__Dataset extract__.
* * * * * * *

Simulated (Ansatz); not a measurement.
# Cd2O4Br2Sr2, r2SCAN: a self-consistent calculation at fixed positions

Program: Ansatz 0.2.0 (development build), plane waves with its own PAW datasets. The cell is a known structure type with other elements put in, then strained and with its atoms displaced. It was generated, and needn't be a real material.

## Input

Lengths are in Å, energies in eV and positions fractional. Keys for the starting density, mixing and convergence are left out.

* * * * * * *

__Requirement__. Word for word, restate all of the data shown above.

__Written solution__.
Simulated (Ansatz); not a measurement.
# Cd2O4Br2Sr2, r2SCAN: a self-consistent calculation at fixed positions

Program: Ansatz 0.2.0 (development build), plane waves with its own PAW datasets. The cell is a known structure type with other elements put in, then strained and with its atoms displaced. It was generated, and needn't be a real material.

## Input

Lengths are in Å, energies in eV and positions fractional. Keys for the starting density, mixing and convergence are left out.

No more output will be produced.